**WORK REQUEST:** Find the line containing "These are PBE" in the entries below. Restate it and each line after it, word for word, up to and including the line containing "Unless said otherwise, spin-orbit".

**RECORD EXCERPTS:**
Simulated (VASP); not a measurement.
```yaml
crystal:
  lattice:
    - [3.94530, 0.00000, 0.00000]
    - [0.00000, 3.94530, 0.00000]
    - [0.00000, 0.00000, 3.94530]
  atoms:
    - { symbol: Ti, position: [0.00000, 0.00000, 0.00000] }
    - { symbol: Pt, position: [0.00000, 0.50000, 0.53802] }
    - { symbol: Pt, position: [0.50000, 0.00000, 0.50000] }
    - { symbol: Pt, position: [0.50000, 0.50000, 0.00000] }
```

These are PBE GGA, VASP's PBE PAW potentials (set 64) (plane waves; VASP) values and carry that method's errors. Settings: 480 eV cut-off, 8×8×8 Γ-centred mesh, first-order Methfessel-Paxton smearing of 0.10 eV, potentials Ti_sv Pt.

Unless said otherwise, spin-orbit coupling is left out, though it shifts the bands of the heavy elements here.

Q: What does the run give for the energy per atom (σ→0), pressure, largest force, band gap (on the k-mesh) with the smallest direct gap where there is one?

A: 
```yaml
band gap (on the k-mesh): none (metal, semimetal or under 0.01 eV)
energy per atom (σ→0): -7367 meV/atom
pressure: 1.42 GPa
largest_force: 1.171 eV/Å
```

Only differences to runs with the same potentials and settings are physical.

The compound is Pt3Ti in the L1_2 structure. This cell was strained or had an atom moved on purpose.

**TASK RESPONSE:**
These are PBE GGA, VASP's PBE PAW potentials (set 64) (plane waves; VASP) values and carry that method's errors. Settings: 480 eV cut-off, 8×8×8 Γ-centred mesh, first-order Methfessel-Paxton smearing of 0.10 eV, potentials Ti_sv Pt.

Unless said otherwise, spin-orbit coupling is left out, though it shifts the bands of the heavy elements here.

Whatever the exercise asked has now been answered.